[Action item]
Output all entries verbatim.

• • • • •

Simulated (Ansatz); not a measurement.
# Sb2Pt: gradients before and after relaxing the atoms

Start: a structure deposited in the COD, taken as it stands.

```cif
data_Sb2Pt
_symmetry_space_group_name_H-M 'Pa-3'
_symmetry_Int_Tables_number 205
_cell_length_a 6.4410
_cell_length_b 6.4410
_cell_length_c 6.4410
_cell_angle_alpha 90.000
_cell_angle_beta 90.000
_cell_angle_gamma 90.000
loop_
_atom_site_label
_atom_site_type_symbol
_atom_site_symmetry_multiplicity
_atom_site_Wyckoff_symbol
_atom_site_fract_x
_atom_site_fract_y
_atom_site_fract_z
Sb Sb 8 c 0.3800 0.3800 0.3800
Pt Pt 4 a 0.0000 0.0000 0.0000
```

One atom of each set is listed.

• • • • •

[Response box]
Simulated (Ansatz); not a measurement.
# Sb2Pt: gradients before and after relaxing the atoms

Start: a structure deposited in the COD, taken as it stands.

```cif
data_Sb2Pt
_symmetry_space_group_name_H-M 'Pa-3'
_symmetry_Int_Tables_number 205
_cell_length_a 6.4410
_cell_length_b 6.4410
_cell_length_c 6.4410
_cell_angle_alpha 90.000
_cell_angle_beta 90.000
_cell_angle_gamma 90.000
loop_
_atom_site_label
_atom_site_type_symbol
_atom_site_symmetry_multiplicity
_atom_site_Wyckoff_symbol
_atom_site_fract_x
_atom_site_fract_y
_atom_site_fract_z
Sb Sb 8 c 0.3800 0.3800 0.3800
Pt Pt 4 a 0.0000 0.0000 0.0000
```

One atom of each set is listed.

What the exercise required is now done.